————

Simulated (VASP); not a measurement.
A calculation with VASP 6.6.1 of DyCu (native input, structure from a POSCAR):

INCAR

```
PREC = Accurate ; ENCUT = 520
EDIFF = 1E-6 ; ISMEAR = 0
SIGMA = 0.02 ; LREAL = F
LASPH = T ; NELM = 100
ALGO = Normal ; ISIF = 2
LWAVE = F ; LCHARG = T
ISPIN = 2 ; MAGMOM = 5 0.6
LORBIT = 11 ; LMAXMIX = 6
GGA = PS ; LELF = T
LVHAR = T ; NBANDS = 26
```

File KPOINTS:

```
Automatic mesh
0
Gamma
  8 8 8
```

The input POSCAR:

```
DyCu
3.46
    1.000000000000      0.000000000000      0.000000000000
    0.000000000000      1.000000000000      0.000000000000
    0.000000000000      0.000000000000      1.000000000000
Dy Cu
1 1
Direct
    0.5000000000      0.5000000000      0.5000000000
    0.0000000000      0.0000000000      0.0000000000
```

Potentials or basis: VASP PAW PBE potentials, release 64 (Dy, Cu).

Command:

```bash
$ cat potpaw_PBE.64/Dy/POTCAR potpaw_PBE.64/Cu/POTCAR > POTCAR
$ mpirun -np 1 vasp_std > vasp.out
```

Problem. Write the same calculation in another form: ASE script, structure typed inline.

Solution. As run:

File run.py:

————

--- Task item ---
Exactly the lines running from the top of the records to the line that contains "Problem. Write the", inclusive, must be set down, and nothing more.

--- Your solution ---
Simulated (VASP); not a measurement.
A calculation with VASP 6.6.1 of DyCu (native input, structure from a POSCAR):

INCAR

```
PREC = Accurate ; ENCUT = 520
EDIFF = 1E-6 ; ISMEAR = 0
SIGMA = 0.02 ; LREAL = F
LASPH = T ; NELM = 100
ALGO = Normal ; ISIF = 2
LWAVE = F ; LCHARG = T
ISPIN = 2 ; MAGMOM = 5 0.6
LORBIT = 11 ; LMAXMIX = 6
GGA = PS ; LELF = T
LVHAR = T ; NBANDS = 26
```

File KPOINTS:

```
Automatic mesh
0
Gamma
  8 8 8
```

The input POSCAR:

```
DyCu
3.46
    1.000000000000      0.000000000000      0.000000000000
    0.000000000000      1.000000000000      0.000000000000
    0.000000000000      0.000000000000      1.000000000000
Dy Cu
1 1
Direct
    0.5000000000      0.5000000000      0.5000000000
    0.0000000000      0.0000000000      0.0000000000
```

Potentials or basis: VASP PAW PBE potentials, release 64 (Dy, Cu).

Command:

```bash
$ cat potpaw_PBE.64/Dy/POTCAR potpaw_PBE.64/Cu/POTCAR > POTCAR
$ mpirun -np 1 vasp_std > vasp.out
```

Problem. Write the same calculation in another form: ASE script, structure typed inline.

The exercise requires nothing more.